WORK INSTRUCTION >>
Set down again exactly the lines of the listing below that fall between the line holding "(GPa) | 0.3 |" and the line holding "Result: Pressure (GPa): 0.5;", inclusive.

+++
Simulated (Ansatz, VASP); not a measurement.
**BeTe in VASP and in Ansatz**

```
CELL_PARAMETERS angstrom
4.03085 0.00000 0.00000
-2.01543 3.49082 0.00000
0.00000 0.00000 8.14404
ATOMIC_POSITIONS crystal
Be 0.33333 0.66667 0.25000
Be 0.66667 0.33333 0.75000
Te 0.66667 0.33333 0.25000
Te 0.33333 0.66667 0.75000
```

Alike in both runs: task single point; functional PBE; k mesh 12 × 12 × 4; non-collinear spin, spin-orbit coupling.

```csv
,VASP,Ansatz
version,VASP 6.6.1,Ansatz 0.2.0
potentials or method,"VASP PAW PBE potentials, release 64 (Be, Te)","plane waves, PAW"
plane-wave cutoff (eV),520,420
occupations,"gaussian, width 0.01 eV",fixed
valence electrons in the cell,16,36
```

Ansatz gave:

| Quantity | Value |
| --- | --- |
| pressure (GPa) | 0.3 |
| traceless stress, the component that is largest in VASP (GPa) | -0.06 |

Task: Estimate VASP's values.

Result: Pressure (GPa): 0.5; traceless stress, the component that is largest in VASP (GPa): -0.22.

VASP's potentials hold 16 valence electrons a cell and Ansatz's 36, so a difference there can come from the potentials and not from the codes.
+++

TASK ANSWER >>
| pressure (GPa) | 0.3 |
| traceless stress, the component that is largest in VASP (GPa) | -0.06 |

Task: Estimate VASP's values.

Result: Pressure (GPa): 0.5; traceless stress, the component that is largest in VASP (GPa): -0.22.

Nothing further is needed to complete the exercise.